Records provided ::
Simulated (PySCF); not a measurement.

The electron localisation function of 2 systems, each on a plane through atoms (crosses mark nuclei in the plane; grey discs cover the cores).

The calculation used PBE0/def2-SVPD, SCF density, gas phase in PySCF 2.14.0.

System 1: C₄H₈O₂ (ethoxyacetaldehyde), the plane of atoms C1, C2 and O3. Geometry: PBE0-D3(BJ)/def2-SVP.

Task item :: Repeat all the material exactly as it stands.

Written reply ::
Simulated (PySCF); not a measurement.

The electron localisation function of 2 systems, each on a plane through atoms (crosses mark nuclei in the plane; grey discs cover the cores).

The calculation used PBE0/def2-SVPD, SCF density, gas phase in PySCF 2.14.0.

System 1: C₄H₈O₂ (ethoxyacetaldehyde), the plane of atoms C1, C2 and O3. Geometry: PBE0-D3(BJ)/def2-SVP.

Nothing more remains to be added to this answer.